**WORK TASK**
Where the listing below reaches the line containing "Electronic reaction energy", start writing out lines exactly, and stop once the line containing "Zero-point change −13.4" has been written.

**RECORDED DATA**
*** Block opens ***

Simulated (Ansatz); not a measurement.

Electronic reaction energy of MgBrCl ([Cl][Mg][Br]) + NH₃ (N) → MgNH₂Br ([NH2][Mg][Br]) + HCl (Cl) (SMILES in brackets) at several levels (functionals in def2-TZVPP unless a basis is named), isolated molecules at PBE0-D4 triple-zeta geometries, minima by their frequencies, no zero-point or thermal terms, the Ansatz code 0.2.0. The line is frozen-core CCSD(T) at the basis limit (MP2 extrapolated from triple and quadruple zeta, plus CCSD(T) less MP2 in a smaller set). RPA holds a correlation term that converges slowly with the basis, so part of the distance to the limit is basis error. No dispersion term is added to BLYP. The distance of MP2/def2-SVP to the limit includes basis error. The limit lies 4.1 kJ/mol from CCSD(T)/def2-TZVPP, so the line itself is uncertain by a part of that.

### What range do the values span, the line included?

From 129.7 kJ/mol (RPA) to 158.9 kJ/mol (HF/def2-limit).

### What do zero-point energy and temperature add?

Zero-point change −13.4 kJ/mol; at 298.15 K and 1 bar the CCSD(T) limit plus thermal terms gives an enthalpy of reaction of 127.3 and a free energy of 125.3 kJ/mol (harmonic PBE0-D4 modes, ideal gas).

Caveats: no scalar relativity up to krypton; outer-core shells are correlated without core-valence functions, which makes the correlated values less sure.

*** Block closes ***

**RESPONSE BOX**
Electronic reaction energy of MgBrCl ([Cl][Mg][Br]) + NH₃ (N) → MgNH₂Br ([NH2][Mg][Br]) + HCl (Cl) (SMILES in brackets) at several levels (functionals in def2-TZVPP unless a basis is named), isolated molecules at PBE0-D4 triple-zeta geometries, minima by their frequencies, no zero-point or thermal terms, the Ansatz code 0.2.0. The line is frozen-core CCSD(T) at the basis limit (MP2 extrapolated from triple and quadruple zeta, plus CCSD(T) less MP2 in a smaller set). RPA holds a correlation term that converges slowly with the basis, so part of the distance to the limit is basis error. No dispersion term is added to BLYP. The distance of MP2/def2-SVP to the limit includes basis error. The limit lies 4.1 kJ/mol from CCSD(T)/def2-TZVPP, so the line itself is uncertain by a part of that.

### What range do the values span, the line included?

From 129.7 kJ/mol (RPA) to 158.9 kJ/mol (HF/def2-limit).

### What do zero-point energy and temperature add?

Zero-point change −13.4 kJ/mol; at 298.15 K and 1 bar the CCSD(T) limit plus thermal terms gives an enthalpy of reaction of 127.3 and a free energy of 125.3 kJ/mol (harmonic PBE0-D4 modes, ideal gas).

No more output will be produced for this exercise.